-- Data shown follows --

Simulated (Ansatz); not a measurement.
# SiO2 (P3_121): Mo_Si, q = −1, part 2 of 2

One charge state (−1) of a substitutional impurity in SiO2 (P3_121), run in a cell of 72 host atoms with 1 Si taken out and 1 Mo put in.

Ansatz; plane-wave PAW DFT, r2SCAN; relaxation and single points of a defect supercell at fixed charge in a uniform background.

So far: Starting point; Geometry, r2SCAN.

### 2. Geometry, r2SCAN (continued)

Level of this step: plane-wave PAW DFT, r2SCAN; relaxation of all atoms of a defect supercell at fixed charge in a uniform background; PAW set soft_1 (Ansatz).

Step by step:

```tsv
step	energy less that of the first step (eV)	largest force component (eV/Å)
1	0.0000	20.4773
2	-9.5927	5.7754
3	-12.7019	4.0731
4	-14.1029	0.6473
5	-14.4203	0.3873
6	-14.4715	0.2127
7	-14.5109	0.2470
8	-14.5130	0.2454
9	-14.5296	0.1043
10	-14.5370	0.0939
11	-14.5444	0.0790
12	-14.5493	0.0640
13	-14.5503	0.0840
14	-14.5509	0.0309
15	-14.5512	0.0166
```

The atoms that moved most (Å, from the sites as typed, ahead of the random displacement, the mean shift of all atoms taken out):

-- Data shown concluded --

| Requirement |
Reproduce all of the records, keeping every character unchanged.

| Exercise result |
Simulated (Ansatz); not a measurement.
# SiO2 (P3_121): Mo_Si, q = −1, part 2 of 2

One charge state (−1) of a substitutional impurity in SiO2 (P3_121), run in a cell of 72 host atoms with 1 Si taken out and 1 Mo put in.

Ansatz; plane-wave PAW DFT, r2SCAN; relaxation and single points of a defect supercell at fixed charge in a uniform background.

So far: Starting point; Geometry, r2SCAN.

### 2. Geometry, r2SCAN (continued)

Level of this step: plane-wave PAW DFT, r2SCAN; relaxation of all atoms of a defect supercell at fixed charge in a uniform background; PAW set soft_1 (Ansatz).

Step by step:

```tsv
step	energy less that of the first step (eV)	largest force component (eV/Å)
1	0.0000	20.4773
2	-9.5927	5.7754
3	-12.7019	4.0731
4	-14.1029	0.6473
5	-14.4203	0.3873
6	-14.4715	0.2127
7	-14.5109	0.2470
8	-14.5130	0.2454
9	-14.5296	0.1043
10	-14.5370	0.0939
11	-14.5444	0.0790
12	-14.5493	0.0640
13	-14.5503	0.0840
14	-14.5509	0.0309
15	-14.5512	0.0166
```

The atoms that moved most (Å, from the sites as typed, ahead of the random displacement, the mean shift of all atoms taken out):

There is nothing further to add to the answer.